**WORK INSTRUCTION:** Word for word, restate the lines from the start of the data below through the line containing "Charge 0, spin multiplicity 1.".

:: DATASET ::

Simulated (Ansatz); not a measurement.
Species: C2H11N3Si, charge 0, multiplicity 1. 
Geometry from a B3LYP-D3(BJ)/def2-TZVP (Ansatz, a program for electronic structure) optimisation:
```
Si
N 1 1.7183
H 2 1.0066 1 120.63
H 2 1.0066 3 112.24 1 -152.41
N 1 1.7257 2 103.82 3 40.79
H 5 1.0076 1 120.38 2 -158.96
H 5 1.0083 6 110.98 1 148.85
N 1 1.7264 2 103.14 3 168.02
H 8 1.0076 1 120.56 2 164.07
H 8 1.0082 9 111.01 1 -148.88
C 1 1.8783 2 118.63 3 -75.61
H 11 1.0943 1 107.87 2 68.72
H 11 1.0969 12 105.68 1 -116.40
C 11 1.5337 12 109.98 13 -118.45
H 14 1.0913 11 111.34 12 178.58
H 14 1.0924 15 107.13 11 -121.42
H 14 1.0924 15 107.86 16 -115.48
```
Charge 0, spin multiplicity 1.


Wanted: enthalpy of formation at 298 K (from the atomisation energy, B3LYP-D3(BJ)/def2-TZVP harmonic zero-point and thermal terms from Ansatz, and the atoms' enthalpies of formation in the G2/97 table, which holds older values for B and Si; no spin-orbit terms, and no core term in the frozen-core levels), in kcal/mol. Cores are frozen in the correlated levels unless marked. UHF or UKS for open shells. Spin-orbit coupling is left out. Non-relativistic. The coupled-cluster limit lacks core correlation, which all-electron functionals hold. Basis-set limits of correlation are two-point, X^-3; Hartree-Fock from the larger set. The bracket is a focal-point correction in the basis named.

:::

**RESULT:**
Simulated (Ansatz); not a measurement.
Species: C2H11N3Si, charge 0, multiplicity 1. 
Geometry from a B3LYP-D3(BJ)/def2-TZVP (Ansatz, a program for electronic structure) optimisation:
```
Si
N 1 1.7183
H 2 1.0066 1 120.63
H 2 1.0066 3 112.24 1 -152.41
N 1 1.7257 2 103.82 3 40.79
H 5 1.0076 1 120.38 2 -158.96
H 5 1.0083 6 110.98 1 148.85
N 1 1.7264 2 103.14 3 168.02
H 8 1.0076 1 120.56 2 164.07
H 8 1.0082 9 111.01 1 -148.88
C 1 1.8783 2 118.63 3 -75.61
H 11 1.0943 1 107.87 2 68.72
H 11 1.0969 12 105.68 1 -116.40
C 11 1.5337 12 109.98 13 -118.45
H 14 1.0913 11 111.34 12 178.58
H 14 1.0924 15 107.13 11 -121.42
H 14 1.0924 15 107.86 16 -115.48
```
Charge 0, spin multiplicity 1.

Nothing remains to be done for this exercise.